- DATA SUPPLIED:
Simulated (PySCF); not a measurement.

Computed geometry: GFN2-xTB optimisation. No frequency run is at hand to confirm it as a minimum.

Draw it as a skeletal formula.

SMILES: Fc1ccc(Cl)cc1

- ASSIGNMENT:
Output the data exactly, in full.

- YOUR RESPONSE:
Simulated (PySCF); not a measurement.

Computed geometry: GFN2-xTB optimisation. No frequency run is at hand to confirm it as a minimum.

Draw it as a skeletal formula.

SMILES: Fc1ccc(Cl)cc1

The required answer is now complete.